BRIEF> Look through the data below for the line with "Aim: the single point of ScAg8 with LDA.", and transcribe it exactly together with each line after it up to and including the line with "the first run**". Give nothing else.

(MATERIAL SHOWN)

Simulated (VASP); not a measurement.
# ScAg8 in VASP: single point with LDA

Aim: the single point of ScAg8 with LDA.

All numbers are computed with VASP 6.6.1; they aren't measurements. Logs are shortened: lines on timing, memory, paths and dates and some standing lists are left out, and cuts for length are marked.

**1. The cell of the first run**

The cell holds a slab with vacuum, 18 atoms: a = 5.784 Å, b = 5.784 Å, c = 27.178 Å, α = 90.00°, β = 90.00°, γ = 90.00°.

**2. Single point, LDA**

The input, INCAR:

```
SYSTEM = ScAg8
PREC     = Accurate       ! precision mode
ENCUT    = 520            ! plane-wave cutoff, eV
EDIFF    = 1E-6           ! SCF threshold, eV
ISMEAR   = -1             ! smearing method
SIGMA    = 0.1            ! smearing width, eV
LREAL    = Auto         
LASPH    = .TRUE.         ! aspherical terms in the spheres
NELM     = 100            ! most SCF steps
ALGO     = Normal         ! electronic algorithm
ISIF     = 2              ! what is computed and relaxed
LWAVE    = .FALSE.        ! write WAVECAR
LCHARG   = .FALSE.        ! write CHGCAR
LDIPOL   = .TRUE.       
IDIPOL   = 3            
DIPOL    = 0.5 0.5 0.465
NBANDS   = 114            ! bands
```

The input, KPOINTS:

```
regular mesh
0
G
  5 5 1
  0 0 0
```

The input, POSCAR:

(End MATERIAL SHOWN)

WORKED SOLUTION>
Aim: the single point of ScAg8 with LDA.

All numbers are computed with VASP 6.6.1; they aren't measurements. Logs are shortened: lines on timing, memory, paths and dates and some standing lists are left out, and cuts for length are marked.

**1. The cell of the first run**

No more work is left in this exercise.